---------- Raw data
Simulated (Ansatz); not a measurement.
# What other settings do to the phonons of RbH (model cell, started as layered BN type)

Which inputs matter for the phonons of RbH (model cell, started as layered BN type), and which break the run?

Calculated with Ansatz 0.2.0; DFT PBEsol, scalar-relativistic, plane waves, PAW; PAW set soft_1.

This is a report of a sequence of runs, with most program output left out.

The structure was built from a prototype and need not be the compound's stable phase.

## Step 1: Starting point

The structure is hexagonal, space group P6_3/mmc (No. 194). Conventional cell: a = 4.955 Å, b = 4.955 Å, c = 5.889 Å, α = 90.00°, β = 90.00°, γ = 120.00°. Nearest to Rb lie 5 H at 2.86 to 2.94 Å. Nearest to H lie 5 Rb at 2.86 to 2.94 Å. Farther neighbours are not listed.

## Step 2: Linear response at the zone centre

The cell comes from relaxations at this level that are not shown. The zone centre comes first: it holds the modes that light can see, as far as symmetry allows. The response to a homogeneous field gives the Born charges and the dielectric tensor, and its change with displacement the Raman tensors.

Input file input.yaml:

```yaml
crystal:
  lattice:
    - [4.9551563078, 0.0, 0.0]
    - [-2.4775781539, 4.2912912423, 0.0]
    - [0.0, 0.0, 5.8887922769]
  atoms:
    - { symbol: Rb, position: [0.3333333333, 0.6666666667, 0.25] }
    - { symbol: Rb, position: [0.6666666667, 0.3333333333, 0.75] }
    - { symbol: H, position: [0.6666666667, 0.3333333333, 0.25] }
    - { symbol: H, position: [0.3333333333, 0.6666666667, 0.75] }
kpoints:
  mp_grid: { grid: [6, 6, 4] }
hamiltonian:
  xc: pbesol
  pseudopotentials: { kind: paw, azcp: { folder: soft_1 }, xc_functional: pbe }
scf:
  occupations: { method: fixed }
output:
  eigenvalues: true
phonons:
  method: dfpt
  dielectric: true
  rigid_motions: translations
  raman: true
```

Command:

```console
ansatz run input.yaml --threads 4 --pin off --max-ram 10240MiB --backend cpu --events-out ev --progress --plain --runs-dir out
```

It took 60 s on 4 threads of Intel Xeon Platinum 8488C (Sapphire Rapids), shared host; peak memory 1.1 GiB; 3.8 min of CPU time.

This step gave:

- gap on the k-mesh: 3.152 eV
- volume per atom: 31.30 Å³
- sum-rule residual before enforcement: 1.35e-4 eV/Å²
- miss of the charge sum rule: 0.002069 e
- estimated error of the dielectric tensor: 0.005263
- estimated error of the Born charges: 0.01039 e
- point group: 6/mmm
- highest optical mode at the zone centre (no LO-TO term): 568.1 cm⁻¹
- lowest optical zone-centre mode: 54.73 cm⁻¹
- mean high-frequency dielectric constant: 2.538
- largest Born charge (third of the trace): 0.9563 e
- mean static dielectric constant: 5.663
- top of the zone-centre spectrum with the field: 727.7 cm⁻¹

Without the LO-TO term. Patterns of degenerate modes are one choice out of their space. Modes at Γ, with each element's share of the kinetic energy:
--------------------

> _Work request_: Repeat exactly the lines of the listing from its first line through the line that holds "## Step 1: Starting point". Nothing else should appear.

> _Exercise result_:
Simulated (Ansatz); not a measurement.
# What other settings do to the phonons of RbH (model cell, started as layered BN type)

Which inputs matter for the phonons of RbH (model cell, started as layered BN type), and which break the run?

Calculated with Ansatz 0.2.0; DFT PBEsol, scalar-relativistic, plane waves, PAW; PAW set soft_1.

This is a report of a sequence of runs, with most program output left out.

The structure was built from a prototype and need not be the compound's stable phase.

## Step 1: Starting point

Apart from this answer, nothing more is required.